·····
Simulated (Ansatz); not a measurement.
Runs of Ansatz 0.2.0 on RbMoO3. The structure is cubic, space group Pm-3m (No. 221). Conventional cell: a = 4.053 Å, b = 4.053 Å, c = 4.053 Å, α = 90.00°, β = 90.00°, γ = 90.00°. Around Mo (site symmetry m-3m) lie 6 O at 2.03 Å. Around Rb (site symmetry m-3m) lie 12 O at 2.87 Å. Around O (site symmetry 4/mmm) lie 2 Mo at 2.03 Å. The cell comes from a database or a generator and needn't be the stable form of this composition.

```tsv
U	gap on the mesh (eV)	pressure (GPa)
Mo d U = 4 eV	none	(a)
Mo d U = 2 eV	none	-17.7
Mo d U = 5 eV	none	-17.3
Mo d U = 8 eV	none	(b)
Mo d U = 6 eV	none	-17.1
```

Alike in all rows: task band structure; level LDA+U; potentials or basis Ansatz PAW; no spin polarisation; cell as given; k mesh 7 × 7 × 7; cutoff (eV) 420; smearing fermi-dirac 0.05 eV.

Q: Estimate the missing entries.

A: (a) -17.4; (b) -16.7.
·····

**EXERCISE**
Only the lines above starting at the one containing "Alike in all" and ending at the one containing "Q: Estimate the missing entries.", both included, are to be returned, exactly as they read.

**EXPECTED ANSWER**
Alike in all rows: task band structure; level LDA+U; potentials or basis Ansatz PAW; no spin polarisation; cell as given; k mesh 7 × 7 × 7; cutoff (eV) 420; smearing fermi-dirac 0.05 eV.

Q: Estimate the missing entries.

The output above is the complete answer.